Data extract
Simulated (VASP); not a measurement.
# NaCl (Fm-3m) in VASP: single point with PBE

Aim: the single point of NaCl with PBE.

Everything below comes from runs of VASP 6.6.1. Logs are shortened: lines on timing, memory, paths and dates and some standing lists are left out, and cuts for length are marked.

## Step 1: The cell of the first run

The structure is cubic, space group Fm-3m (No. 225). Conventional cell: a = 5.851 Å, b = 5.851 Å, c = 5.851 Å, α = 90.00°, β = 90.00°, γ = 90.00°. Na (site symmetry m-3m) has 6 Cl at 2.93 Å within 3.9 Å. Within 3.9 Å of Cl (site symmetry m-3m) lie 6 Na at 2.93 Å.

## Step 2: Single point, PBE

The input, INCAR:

Work task
Given the records above, return exactly the lines starting at the line containing "Aim: the single point of NaCl with PBE." and ending at the line containing "## Step 2: Single point, PBE", including both.

Solution
Aim: the single point of NaCl with PBE.

Everything below comes from runs of VASP 6.6.1. Logs are shortened: lines on timing, memory, paths and dates and some standing lists are left out, and cuts for length are marked.

## Step 1: The cell of the first run

The structure is cubic, space group Fm-3m (No. 225). Conventional cell: a = 5.851 Å, b = 5.851 Å, c = 5.851 Å, α = 90.00°, β = 90.00°, γ = 90.00°. Na (site symmetry m-3m) has 6 Cl at 2.93 Å within 3.9 Å. Within 3.9 Å of Cl (site symmetry m-3m) lie 6 Na at 2.93 Å.

## Step 2: Single point, PBE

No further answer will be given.